*Requirement:*
Transcribe exactly the span of lines that begins the records and ends with the line holding "# Ru2GdGe2, r2SCAN: a", both boundary lines included.

==== Material provided
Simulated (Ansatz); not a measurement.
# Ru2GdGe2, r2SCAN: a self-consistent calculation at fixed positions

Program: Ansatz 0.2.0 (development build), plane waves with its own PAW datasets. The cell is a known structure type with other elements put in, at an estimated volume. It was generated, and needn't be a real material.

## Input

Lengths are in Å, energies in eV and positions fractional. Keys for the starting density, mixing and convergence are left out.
========

*Answer space:*
Simulated (Ansatz); not a measurement.
# Ru2GdGe2, r2SCAN: a self-consistent calculation at fixed positions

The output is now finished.